## Brief
Return the material exactly. Every line must stay as it is.

· · ·

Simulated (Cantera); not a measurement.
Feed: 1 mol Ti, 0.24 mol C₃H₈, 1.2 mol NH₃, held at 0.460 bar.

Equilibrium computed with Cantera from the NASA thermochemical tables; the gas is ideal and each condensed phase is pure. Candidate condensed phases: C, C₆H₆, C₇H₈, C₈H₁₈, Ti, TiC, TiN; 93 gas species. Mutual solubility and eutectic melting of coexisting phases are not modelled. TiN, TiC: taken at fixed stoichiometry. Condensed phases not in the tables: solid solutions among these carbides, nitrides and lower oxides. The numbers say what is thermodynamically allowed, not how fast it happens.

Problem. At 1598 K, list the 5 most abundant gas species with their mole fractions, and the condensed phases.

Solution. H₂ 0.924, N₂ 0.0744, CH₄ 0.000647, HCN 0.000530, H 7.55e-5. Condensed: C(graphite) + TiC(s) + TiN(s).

· · ·

## Response
Simulated (Cantera); not a measurement.
Feed: 1 mol Ti, 0.24 mol C₃H₈, 1.2 mol NH₃, held at 0.460 bar.

Equilibrium computed with Cantera from the NASA thermochemical tables; the gas is ideal and each condensed phase is pure. Candidate condensed phases: C, C₆H₆, C₇H₈, C₈H₁₈, Ti, TiC, TiN; 93 gas species. Mutual solubility and eutectic melting of coexisting phases are not modelled. TiN, TiC: taken at fixed stoichiometry. Condensed phases not in the tables: solid solutions among these carbides, nitrides and lower oxides. The numbers say what is thermodynamically allowed, not how fast it happens.

Problem. At 1598 K, list the 5 most abundant gas species with their mole fractions, and the condensed phases.

Solution. H₂ 0.924, N₂ 0.0744, CH₄ 0.000647, HCN 0.000530, H 7.55e-5. Condensed: C(graphite) + TiC(s) + TiN(s).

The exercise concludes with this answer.